> Work instruction
Each record below should appear again exactly as written.

- Opening Delimiter -
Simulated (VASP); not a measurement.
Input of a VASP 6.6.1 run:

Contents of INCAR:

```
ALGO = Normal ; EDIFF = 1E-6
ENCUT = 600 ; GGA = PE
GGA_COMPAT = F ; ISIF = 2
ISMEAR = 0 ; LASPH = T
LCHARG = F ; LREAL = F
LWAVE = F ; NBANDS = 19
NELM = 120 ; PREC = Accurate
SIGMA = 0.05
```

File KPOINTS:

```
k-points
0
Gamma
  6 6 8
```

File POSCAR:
- Closing Delimiter -

> Exercise output
Simulated (VASP); not a measurement.
Input of a VASP 6.6.1 run:

Contents of INCAR:

```
ALGO = Normal ; EDIFF = 1E-6
ENCUT = 600 ; GGA = PE
GGA_COMPAT = F ; ISIF = 2
ISMEAR = 0 ; LASPH = T
LCHARG = F ; LREAL = F
LWAVE = F ; NBANDS = 19
NELM = 120 ; PREC = Accurate
SIGMA = 0.05
```

File KPOINTS:

```
k-points
0
Gamma
  6 6 8
```

File POSCAR:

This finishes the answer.